▶ Material shown:
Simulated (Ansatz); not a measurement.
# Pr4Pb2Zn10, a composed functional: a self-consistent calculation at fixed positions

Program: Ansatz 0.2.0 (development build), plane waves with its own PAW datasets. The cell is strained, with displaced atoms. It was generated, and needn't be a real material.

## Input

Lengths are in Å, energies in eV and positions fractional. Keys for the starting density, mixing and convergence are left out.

▶ Work instruction:
Repeat, exactly and only, the lines from the beginning of the material through the line that contains "# Pr4Pb2Zn10, a".

▶ Exercise answer:
Simulated (Ansatz); not a measurement.
# Pr4Pb2Zn10, a composed functional: a self-consistent calculation at fixed positions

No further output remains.